DATA RECORDS.
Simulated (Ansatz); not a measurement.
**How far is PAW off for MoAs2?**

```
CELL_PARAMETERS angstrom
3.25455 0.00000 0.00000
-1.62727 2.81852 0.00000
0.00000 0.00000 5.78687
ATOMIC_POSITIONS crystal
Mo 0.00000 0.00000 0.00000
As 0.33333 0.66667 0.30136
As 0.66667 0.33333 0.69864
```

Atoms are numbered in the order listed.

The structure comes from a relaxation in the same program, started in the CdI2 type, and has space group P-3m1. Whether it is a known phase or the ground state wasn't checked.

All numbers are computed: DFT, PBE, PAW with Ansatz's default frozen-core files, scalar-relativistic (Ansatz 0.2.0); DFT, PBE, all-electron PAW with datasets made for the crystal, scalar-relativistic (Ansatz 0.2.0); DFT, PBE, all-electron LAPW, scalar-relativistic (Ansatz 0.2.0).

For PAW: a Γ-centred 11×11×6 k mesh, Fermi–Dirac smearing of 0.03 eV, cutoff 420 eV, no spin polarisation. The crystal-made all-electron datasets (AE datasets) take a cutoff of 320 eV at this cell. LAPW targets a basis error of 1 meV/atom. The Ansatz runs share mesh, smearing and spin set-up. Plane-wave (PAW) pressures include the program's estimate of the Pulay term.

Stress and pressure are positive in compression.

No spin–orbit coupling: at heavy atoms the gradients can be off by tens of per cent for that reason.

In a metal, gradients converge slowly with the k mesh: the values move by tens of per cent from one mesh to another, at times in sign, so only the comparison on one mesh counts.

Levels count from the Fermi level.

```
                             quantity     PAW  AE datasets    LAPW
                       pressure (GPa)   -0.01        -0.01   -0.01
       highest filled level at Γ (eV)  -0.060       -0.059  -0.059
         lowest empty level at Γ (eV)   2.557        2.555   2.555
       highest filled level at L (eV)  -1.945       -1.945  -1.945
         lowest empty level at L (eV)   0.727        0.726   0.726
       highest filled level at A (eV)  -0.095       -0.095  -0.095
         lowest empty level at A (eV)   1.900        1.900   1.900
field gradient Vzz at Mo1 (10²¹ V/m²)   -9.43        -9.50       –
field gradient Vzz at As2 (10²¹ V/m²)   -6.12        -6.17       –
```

EXERCISE.
From the listing above, the lines starting with the one that has "off for MoAs2?**" and running through the one that has "Stress and pressure" should be copied exactly, ends included.

ANSWER SECTION.
**How far is PAW off for MoAs2?**

```
CELL_PARAMETERS angstrom
3.25455 0.00000 0.00000
-1.62727 2.81852 0.00000
0.00000 0.00000 5.78687
ATOMIC_POSITIONS crystal
Mo 0.00000 0.00000 0.00000
As 0.33333 0.66667 0.30136
As 0.66667 0.33333 0.69864
```

Atoms are numbered in the order listed.

The structure comes from a relaxation in the same program, started in the CdI2 type, and has space group P-3m1. Whether it is a known phase or the ground state wasn't checked.

All numbers are computed: DFT, PBE, PAW with Ansatz's default frozen-core files, scalar-relativistic (Ansatz 0.2.0); DFT, PBE, all-electron PAW with datasets made for the crystal, scalar-relativistic (Ansatz 0.2.0); DFT, PBE, all-electron LAPW, scalar-relativistic (Ansatz 0.2.0).

For PAW: a Γ-centred 11×11×6 k mesh, Fermi–Dirac smearing of 0.03 eV, cutoff 420 eV, no spin polarisation. The crystal-made all-electron datasets (AE datasets) take a cutoff of 320 eV at this cell. LAPW targets a basis error of 1 meV/atom. The Ansatz runs share mesh, smearing and spin set-up. Plane-wave (PAW) pressures include the program's estimate of the Pulay term.

Stress and pressure are positive in compression.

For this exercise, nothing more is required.